*** Block opens ***

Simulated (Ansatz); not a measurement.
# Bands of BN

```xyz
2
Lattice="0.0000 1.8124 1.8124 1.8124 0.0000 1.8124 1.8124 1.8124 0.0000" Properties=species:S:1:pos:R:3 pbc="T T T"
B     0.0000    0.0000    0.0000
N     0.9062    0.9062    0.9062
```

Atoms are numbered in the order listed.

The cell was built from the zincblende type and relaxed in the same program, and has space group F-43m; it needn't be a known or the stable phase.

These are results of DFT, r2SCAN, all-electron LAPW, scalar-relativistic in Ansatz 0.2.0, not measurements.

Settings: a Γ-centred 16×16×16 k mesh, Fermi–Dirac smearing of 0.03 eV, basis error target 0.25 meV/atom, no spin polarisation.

*** Block closes ***

** Action item **
Having read the entries, output all of them verbatim.

** Answer section **
Simulated (Ansatz); not a measurement.
# Bands of BN

```xyz
2
Lattice="0.0000 1.8124 1.8124 1.8124 0.0000 1.8124 1.8124 1.8124 0.0000" Properties=species:S:1:pos:R:3 pbc="T T T"
B     0.0000    0.0000    0.0000
N     0.9062    0.9062    0.9062
```

Atoms are numbered in the order listed.

The cell was built from the zincblende type and relaxed in the same program, and has space group F-43m; it needn't be a known or the stable phase.

These are results of DFT, r2SCAN, all-electron LAPW, scalar-relativistic in Ansatz 0.2.0, not measurements.

Settings: a Γ-centred 16×16×16 k mesh, Fermi–Dirac smearing of 0.03 eV, basis error target 0.25 meV/atom, no spin polarisation.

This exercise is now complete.